Recorded information:
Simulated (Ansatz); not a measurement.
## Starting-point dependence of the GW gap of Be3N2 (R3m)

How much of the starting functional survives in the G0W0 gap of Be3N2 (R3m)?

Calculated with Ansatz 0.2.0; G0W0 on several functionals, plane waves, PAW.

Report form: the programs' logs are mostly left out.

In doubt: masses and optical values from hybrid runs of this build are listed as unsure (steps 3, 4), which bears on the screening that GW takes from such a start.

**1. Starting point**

Work request: Reproduce the entries exactly, dropping nothing.

Expected answer:
Simulated (Ansatz); not a measurement.
## Starting-point dependence of the GW gap of Be3N2 (R3m)

How much of the starting functional survives in the G0W0 gap of Be3N2 (R3m)?

Calculated with Ansatz 0.2.0; G0W0 on several functionals, plane waves, PAW.

Report form: the programs' logs are mostly left out.

In doubt: masses and optical values from hybrid runs of this build are listed as unsure (steps 3, 4), which bears on the screening that GW takes from such a start.

**1. Starting point**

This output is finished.